• **Action item**
Please keep to the lines below from the one with "Arrows show the" through the one with "Si3–H4, now 1.410", and restate them word for word, ends included.

• **Dataset excerpts**
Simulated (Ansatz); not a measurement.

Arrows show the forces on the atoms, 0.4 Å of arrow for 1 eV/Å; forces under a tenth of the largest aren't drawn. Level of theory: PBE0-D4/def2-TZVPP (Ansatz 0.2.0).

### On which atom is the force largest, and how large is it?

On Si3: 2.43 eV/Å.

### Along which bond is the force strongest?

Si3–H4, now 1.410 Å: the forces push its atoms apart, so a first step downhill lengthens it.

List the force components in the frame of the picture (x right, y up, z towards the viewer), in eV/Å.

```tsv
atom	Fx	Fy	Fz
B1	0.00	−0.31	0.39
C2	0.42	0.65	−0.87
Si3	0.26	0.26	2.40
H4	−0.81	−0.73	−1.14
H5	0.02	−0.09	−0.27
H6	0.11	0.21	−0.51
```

• **Exercise output**
Arrows show the forces on the atoms, 0.4 Å of arrow for 1 eV/Å; forces under a tenth of the largest aren't drawn. Level of theory: PBE0-D4/def2-TZVPP (Ansatz 0.2.0).

### On which atom is the force largest, and how large is it?

On Si3: 2.43 eV/Å.

### Along which bond is the force strongest?

Si3–H4, now 1.410 Å: the forces push its atoms apart, so a first step downhill lengthens it.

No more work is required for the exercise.